(DATASET RECORDS):
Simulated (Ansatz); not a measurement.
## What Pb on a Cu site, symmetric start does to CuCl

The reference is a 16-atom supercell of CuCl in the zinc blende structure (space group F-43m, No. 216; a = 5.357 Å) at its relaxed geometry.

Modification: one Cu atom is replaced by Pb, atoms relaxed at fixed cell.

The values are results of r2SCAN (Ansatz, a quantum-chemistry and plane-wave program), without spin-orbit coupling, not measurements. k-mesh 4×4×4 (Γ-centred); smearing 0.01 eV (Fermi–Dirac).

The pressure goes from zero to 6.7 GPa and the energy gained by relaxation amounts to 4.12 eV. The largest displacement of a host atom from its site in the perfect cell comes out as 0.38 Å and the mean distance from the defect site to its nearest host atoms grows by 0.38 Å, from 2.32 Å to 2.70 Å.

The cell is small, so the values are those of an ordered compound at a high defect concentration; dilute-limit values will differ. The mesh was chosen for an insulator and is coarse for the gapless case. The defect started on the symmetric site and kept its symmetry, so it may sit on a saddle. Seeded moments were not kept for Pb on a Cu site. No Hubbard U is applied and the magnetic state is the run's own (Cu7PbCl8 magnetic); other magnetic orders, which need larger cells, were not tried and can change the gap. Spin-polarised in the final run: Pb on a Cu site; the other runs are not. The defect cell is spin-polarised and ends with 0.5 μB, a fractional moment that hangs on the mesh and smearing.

(EXERCISE):
Write out the records above exactly, from the opening line to the line with "The pressure goes", including both, with nothing added.

(ANSWER AREA):
Simulated (Ansatz); not a measurement.
## What Pb on a Cu site, symmetric start does to CuCl

The reference is a 16-atom supercell of CuCl in the zinc blende structure (space group F-43m, No. 216; a = 5.357 Å) at its relaxed geometry.

Modification: one Cu atom is replaced by Pb, atoms relaxed at fixed cell.

The values are results of r2SCAN (Ansatz, a quantum-chemistry and plane-wave program), without spin-orbit coupling, not measurements. k-mesh 4×4×4 (Γ-centred); smearing 0.01 eV (Fermi–Dirac).

The pressure goes from zero to 6.7 GPa and the energy gained by relaxation amounts to 4.12 eV. The largest displacement of a host atom from its site in the perfect cell comes out as 0.38 Å and the mean distance from the defect site to its nearest host atoms grows by 0.38 Å, from 2.32 Å to 2.70 Å.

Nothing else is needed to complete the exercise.